_Assignment_
Take the entries below and print only the lines from the one with "## NMR shielding" through the one with "Some settings of", exactly as they stand, both ends included.

_Information_
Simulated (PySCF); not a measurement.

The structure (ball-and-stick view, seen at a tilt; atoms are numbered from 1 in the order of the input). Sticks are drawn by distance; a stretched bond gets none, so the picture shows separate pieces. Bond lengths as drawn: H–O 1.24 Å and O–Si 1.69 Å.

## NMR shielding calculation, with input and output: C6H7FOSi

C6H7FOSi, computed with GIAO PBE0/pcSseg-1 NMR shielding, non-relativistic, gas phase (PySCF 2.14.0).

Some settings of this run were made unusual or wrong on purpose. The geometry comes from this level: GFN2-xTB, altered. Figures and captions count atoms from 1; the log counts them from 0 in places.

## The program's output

_Reply_
## NMR shielding calculation, with input and output: C6H7FOSi

C6H7FOSi, computed with GIAO PBE0/pcSseg-1 NMR shielding, non-relativistic, gas phase (PySCF 2.14.0).

Some settings of this run were made unusual or wrong on purpose. The geometry comes from this level: GFN2-xTB, altered. Figures and captions count atoms from 1; the log counts them from 0 in places.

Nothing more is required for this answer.